▸ **Excerpted records**
####

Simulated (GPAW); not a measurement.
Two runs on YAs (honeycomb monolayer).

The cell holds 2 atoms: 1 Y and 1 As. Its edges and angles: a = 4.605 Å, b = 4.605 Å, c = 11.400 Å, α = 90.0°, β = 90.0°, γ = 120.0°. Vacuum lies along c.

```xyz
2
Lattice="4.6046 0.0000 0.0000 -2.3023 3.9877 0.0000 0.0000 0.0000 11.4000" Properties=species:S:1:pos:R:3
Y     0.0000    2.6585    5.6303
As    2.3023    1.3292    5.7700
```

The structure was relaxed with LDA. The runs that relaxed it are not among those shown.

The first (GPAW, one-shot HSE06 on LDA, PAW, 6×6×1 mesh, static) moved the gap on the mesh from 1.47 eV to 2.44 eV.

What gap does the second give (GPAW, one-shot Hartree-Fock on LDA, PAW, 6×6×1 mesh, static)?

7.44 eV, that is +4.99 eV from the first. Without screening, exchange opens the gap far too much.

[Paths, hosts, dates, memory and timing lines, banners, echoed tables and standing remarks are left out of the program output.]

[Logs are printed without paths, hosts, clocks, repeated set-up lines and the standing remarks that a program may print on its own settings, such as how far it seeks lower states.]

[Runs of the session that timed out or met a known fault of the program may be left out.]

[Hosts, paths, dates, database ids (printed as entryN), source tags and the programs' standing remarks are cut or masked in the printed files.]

####

▸ **Required action**
Return a word-for-word copy of the lines from the beginning of the listing to the line holding "[Runs of the", both kept.

▸ **Exercise answer**
Simulated (GPAW); not a measurement.
Two runs on YAs (honeycomb monolayer).

The cell holds 2 atoms: 1 Y and 1 As. Its edges and angles: a = 4.605 Å, b = 4.605 Å, c = 11.400 Å, α = 90.0°, β = 90.0°, γ = 120.0°. Vacuum lies along c.

```xyz
2
Lattice="4.6046 0.0000 0.0000 -2.3023 3.9877 0.0000 0.0000 0.0000 11.4000" Properties=species:S:1:pos:R:3
Y     0.0000    2.6585    5.6303
As    2.3023    1.3292    5.7700
```

The structure was relaxed with LDA. The runs that relaxed it are not among those shown.

The first (GPAW, one-shot HSE06 on LDA, PAW, 6×6×1 mesh, static) moved the gap on the mesh from 1.47 eV to 2.44 eV.

What gap does the second give (GPAW, one-shot Hartree-Fock on LDA, PAW, 6×6×1 mesh, static)?

7.44 eV, that is +4.99 eV from the first. Without screening, exchange opens the gap far too much.

[Paths, hosts, dates, memory and timing lines, banners, echoed tables and standing remarks are left out of the program output.]

[Logs are printed without paths, hosts, clocks, repeated set-up lines and the standing remarks that a program may print on its own settings, such as how far it seeks lower states.]

[Runs of the session that timed out or met a known fault of the program may be left out.]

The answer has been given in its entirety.